*** SOURCE DATA Section Begins ***

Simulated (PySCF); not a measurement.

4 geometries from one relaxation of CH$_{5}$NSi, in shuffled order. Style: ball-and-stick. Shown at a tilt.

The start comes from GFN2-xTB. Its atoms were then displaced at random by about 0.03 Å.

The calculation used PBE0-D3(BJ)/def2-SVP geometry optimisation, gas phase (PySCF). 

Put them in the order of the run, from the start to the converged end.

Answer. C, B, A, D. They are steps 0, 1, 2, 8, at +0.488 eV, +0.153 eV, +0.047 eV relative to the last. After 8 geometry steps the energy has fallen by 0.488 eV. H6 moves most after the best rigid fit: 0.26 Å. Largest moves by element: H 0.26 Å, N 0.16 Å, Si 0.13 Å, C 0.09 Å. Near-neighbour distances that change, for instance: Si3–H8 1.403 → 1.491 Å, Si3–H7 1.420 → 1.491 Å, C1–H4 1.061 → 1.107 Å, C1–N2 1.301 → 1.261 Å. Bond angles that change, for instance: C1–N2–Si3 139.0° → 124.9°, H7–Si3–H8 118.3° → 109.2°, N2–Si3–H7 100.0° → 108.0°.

*** SOURCE DATA Section Ends ***

● **ACTION ITEM**
Give back exactly the material above from its opening line to the line bearing "Put them in".

● **ANSWER SPACE**
Simulated (PySCF); not a measurement.

4 geometries from one relaxation of CH$_{5}$NSi, in shuffled order. Style: ball-and-stick. Shown at a tilt.

The start comes from GFN2-xTB. Its atoms were then displaced at random by about 0.03 Å.

The calculation used PBE0-D3(BJ)/def2-SVP geometry optimisation, gas phase (PySCF). 

Put them in the order of the run, from the start to the converged end.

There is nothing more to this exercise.